_ _ _

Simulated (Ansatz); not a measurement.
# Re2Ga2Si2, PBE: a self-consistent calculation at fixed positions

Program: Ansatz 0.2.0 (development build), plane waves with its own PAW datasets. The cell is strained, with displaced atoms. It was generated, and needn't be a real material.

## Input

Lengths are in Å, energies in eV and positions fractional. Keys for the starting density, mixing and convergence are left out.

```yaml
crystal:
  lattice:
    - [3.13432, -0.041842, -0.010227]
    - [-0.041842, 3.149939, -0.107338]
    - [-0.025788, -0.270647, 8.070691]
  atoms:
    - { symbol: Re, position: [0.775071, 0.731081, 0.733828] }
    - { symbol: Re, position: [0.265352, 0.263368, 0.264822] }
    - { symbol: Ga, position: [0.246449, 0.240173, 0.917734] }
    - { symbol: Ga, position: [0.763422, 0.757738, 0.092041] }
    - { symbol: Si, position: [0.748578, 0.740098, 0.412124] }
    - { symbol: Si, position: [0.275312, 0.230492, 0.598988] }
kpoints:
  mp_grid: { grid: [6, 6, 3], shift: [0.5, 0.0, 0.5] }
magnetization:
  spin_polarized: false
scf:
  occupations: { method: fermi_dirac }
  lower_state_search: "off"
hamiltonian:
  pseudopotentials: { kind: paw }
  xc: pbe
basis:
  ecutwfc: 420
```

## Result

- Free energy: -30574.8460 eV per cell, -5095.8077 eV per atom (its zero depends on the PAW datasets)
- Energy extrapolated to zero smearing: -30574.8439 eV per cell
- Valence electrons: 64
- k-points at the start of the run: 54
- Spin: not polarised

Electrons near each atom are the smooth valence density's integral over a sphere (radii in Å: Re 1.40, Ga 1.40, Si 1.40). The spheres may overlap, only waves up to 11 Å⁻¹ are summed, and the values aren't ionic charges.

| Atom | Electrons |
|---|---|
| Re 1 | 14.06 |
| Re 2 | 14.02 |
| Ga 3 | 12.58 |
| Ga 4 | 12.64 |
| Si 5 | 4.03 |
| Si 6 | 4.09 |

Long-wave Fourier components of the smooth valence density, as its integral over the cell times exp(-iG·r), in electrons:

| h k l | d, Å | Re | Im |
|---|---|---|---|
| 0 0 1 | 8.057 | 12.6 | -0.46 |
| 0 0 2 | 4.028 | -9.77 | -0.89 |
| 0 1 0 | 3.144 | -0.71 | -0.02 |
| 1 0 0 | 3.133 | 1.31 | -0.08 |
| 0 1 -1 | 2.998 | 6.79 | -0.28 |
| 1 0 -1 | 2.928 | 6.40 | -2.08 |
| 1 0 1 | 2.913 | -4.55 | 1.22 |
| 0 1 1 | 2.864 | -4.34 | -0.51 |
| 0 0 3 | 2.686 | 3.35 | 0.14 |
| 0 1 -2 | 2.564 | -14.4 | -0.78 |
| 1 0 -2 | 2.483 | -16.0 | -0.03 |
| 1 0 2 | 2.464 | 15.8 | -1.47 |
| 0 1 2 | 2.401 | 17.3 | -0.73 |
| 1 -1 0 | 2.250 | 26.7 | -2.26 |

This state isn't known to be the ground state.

_ _ _

**WORK ORDER**
Set down the lines above as they stand, starting with the first line and ending with the line that contains "# Re2Ga2Si2, PBE: a".

**WRITTEN SOLUTION**
Simulated (Ansatz); not a measurement.
# Re2Ga2Si2, PBE: a self-consistent calculation at fixed positions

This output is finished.